Brief » Please write out every entry below, word for word.

Data extract »
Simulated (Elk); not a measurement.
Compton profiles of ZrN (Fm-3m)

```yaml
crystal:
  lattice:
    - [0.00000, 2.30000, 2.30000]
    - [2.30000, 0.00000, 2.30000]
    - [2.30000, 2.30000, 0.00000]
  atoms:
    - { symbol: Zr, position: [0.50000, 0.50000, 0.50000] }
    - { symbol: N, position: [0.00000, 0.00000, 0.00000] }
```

Response box »
Simulated (Elk); not a measurement.
Compton profiles of ZrN (Fm-3m)

```yaml
crystal:
  lattice:
    - [0.00000, 2.30000, 2.30000]
    - [2.30000, 0.00000, 2.30000]
    - [2.30000, 2.30000, 0.00000]
  atoms:
    - { symbol: Zr, position: [0.50000, 0.50000, 0.50000] }
    - { symbol: N, position: [0.00000, 0.00000, 0.00000] }
```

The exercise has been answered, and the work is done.